■ WORK ORDER
Below are the entries to work from; restate word for word the portion that opens with the line containing "the field gradients?**" and closes with the line containing "Cell: a supercell", keeping both.

*** Begin section ***

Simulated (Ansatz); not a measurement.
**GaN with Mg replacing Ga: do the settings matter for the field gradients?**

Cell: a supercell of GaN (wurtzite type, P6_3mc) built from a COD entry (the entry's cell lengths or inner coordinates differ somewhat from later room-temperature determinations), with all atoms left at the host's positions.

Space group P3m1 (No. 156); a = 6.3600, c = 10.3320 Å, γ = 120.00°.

*** End section ***

■ TASK ANSWER
**GaN with Mg replacing Ga: do the settings matter for the field gradients?**

Cell: a supercell of GaN (wurtzite type, P6_3mc) built from a COD entry (the entry's cell lengths or inner coordinates differ somewhat from later room-temperature determinations), with all atoms left at the host's positions.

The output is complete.